**ASSIGNMENT:** Set down the full listing that follows, word for word.

-------------------------

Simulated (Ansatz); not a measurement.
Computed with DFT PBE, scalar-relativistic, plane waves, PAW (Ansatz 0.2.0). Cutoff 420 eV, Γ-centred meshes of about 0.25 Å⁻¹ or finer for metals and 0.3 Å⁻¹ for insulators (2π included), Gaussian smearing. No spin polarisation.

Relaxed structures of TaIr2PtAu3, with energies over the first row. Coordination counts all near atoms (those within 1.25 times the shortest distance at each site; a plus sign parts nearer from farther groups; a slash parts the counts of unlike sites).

-------------------------

**EXERCISE ANSWER:**
Simulated (Ansatz); not a measurement.
Computed with DFT PBE, scalar-relativistic, plane waves, PAW (Ansatz 0.2.0). Cutoff 420 eV, Γ-centred meshes of about 0.25 Å⁻¹ or finer for metals and 0.3 Å⁻¹ for insulators (2π included), Gaussian smearing. No spin polarisation.

Relaxed structures of TaIr2PtAu3, with energies over the first row. Coordination counts all near atoms (those within 1.25 times the shortest distance at each site; a plus sign parts nearer from farther groups; a slash parts the counts of unlike sites).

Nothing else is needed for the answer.